* **Action item**:
Please write the data out once more, exactly as it is given.

:: Data

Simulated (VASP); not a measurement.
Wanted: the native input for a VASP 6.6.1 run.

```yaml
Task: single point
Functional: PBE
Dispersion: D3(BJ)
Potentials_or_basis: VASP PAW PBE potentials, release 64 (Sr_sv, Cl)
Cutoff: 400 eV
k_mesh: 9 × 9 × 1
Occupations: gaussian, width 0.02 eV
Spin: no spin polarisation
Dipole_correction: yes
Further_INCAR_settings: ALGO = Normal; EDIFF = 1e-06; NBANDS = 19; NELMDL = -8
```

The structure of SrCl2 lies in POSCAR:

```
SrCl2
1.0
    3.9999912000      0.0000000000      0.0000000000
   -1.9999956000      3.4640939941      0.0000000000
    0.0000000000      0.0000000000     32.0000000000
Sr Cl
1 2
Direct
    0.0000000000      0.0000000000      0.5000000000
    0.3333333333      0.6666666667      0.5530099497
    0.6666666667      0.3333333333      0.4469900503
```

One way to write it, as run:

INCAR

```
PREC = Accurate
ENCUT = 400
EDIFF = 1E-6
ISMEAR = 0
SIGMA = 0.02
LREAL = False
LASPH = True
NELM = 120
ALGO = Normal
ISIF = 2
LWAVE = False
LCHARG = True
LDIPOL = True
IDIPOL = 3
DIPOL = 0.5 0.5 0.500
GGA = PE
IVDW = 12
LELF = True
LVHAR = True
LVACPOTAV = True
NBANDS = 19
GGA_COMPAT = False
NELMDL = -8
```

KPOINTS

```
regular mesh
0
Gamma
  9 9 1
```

::::

* **Response area**:
Simulated (VASP); not a measurement.
Wanted: the native input for a VASP 6.6.1 run.

```yaml
Task: single point
Functional: PBE
Dispersion: D3(BJ)
Potentials_or_basis: VASP PAW PBE potentials, release 64 (Sr_sv, Cl)
Cutoff: 400 eV
k_mesh: 9 × 9 × 1
Occupations: gaussian, width 0.02 eV
Spin: no spin polarisation
Dipole_correction: yes
Further_INCAR_settings: ALGO = Normal; EDIFF = 1e-06; NBANDS = 19; NELMDL = -8
```

The structure of SrCl2 lies in POSCAR:

```
SrCl2
1.0
    3.9999912000      0.0000000000      0.0000000000
   -1.9999956000      3.4640939941      0.0000000000
    0.0000000000      0.0000000000     32.0000000000
Sr Cl
1 2
Direct
    0.0000000000      0.0000000000      0.5000000000
    0.3333333333      0.6666666667      0.5530099497
    0.6666666667      0.3333333333      0.4469900503
```

One way to write it, as run:

INCAR

```
PREC = Accurate
ENCUT = 400
EDIFF = 1E-6
ISMEAR = 0
SIGMA = 0.02
LREAL = False
LASPH = True
NELM = 120
ALGO = Normal
ISIF = 2
LWAVE = False
LCHARG = True
LDIPOL = True
IDIPOL = 3
DIPOL = 0.5 0.5 0.500
GGA = PE
IVDW = 12
LELF = True
LVHAR = True
LVACPOTAV = True
NBANDS = 19
GGA_COMPAT = False
NELMDL = -8
```

KPOINTS

```
regular mesh
0
Gamma
  9 9 1
```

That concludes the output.